### Data
= Beginning of Section =
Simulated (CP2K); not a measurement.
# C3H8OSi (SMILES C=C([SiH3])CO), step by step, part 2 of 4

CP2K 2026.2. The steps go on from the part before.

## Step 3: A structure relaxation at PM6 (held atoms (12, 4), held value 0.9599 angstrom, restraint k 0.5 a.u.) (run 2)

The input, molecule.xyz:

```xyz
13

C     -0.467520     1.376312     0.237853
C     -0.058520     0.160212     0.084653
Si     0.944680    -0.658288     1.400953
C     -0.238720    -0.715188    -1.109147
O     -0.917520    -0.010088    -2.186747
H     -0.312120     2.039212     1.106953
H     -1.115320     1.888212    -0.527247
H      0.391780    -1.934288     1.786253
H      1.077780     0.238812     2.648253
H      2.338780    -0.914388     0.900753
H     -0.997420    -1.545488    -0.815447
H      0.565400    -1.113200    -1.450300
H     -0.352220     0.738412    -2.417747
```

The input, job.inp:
= End of Section =

### Work task
Print all the material, keeping every line identical to the original.

### Written solution
Simulated (CP2K); not a measurement.
# C3H8OSi (SMILES C=C([SiH3])CO), step by step, part 2 of 4

CP2K 2026.2. The steps go on from the part before.

## Step 3: A structure relaxation at PM6 (held atoms (12, 4), held value 0.9599 angstrom, restraint k 0.5 a.u.) (run 2)

The input, molecule.xyz:

```xyz
13

C     -0.467520     1.376312     0.237853
C     -0.058520     0.160212     0.084653
Si     0.944680    -0.658288     1.400953
C     -0.238720    -0.715188    -1.109147
O     -0.917520    -0.010088    -2.186747
H     -0.312120     2.039212     1.106953
H     -1.115320     1.888212    -0.527247
H      0.391780    -1.934288     1.786253
H      1.077780     0.238812     2.648253
H      2.338780    -0.914388     0.900753
H     -0.997420    -1.545488    -0.815447
H      0.565400    -1.113200    -1.450300
H     -0.352220     0.738412    -2.417747
```

The input, job.inp:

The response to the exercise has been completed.